[[ Provided material, beginning ]]

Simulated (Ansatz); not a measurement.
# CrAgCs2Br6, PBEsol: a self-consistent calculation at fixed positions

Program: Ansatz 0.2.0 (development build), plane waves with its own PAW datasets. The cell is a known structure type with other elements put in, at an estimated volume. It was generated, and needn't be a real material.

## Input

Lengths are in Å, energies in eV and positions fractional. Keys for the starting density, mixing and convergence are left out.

[[ Provided material, end ]]

Transcribe every line above, character for character.

Simulated (Ansatz); not a measurement.
# CrAgCs2Br6, PBEsol: a self-consistent calculation at fixed positions

Program: Ansatz 0.2.0 (development build), plane waves with its own PAW datasets. The cell is a known structure type with other elements put in, at an estimated volume. It was generated, and needn't be a real material.

## Input

Lengths are in Å, energies in eV and positions fractional. Keys for the starting density, mixing and convergence are left out.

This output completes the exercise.